ACTION ITEM: Return the lines below exactly, from the first one through the line that has "Potentials or basis: VASP". Leave out everything after it.

EXCERPTED RECORDS:
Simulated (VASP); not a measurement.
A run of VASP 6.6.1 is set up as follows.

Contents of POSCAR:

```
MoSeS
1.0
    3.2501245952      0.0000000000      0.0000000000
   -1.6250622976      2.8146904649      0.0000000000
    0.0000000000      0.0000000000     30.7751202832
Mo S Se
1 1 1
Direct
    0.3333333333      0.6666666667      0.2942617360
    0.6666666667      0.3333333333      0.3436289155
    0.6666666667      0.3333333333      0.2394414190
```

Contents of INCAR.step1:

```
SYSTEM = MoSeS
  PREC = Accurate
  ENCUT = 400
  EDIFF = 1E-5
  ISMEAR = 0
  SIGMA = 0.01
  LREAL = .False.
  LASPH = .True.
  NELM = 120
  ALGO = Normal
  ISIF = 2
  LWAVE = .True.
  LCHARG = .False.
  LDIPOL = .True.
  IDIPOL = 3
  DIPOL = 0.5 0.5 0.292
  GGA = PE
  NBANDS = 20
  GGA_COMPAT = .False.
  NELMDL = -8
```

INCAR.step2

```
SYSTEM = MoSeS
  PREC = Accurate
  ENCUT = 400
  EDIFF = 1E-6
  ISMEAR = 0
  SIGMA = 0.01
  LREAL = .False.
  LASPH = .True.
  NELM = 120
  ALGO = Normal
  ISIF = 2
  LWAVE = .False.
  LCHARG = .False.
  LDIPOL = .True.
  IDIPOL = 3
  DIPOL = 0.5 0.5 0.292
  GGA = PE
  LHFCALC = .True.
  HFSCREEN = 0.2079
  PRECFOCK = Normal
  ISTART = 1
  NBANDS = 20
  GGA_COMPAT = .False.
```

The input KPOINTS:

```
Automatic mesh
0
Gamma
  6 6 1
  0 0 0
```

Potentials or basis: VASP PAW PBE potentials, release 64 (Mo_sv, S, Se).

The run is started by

TASK RESULT:
Simulated (VASP); not a measurement.
A run of VASP 6.6.1 is set up as follows.

Contents of POSCAR:

```
MoSeS
1.0
    3.2501245952      0.0000000000      0.0000000000
   -1.6250622976      2.8146904649      0.0000000000
    0.0000000000      0.0000000000     30.7751202832
Mo S Se
1 1 1
Direct
    0.3333333333      0.6666666667      0.2942617360
    0.6666666667      0.3333333333      0.3436289155
    0.6666666667      0.3333333333      0.2394414190
```

Contents of INCAR.step1:

```
SYSTEM = MoSeS
  PREC = Accurate
  ENCUT = 400
  EDIFF = 1E-5
  ISMEAR = 0
  SIGMA = 0.01
  LREAL = .False.
  LASPH = .True.
  NELM = 120
  ALGO = Normal
  ISIF = 2
  LWAVE = .True.
  LCHARG = .False.
  LDIPOL = .True.
  IDIPOL = 3
  DIPOL = 0.5 0.5 0.292
  GGA = PE
  NBANDS = 20
  GGA_COMPAT = .False.
  NELMDL = -8
```

INCAR.step2

```
SYSTEM = MoSeS
  PREC = Accurate
  ENCUT = 400
  EDIFF = 1E-6
  ISMEAR = 0
  SIGMA = 0.01
  LREAL = .False.
  LASPH = .True.
  NELM = 120
  ALGO = Normal
  ISIF = 2
  LWAVE = .False.
  LCHARG = .False.
  LDIPOL = .True.
  IDIPOL = 3
  DIPOL = 0.5 0.5 0.292
  GGA = PE
  LHFCALC = .True.
  HFSCREEN = 0.2079
  PRECFOCK = Normal
  ISTART = 1
  NBANDS = 20
  GGA_COMPAT = .False.
```

The input KPOINTS:

```
Automatic mesh
0
Gamma
  6 6 1
  0 0 0
```

Potentials or basis: VASP PAW PBE potentials, release 64 (Mo_sv, S, Se).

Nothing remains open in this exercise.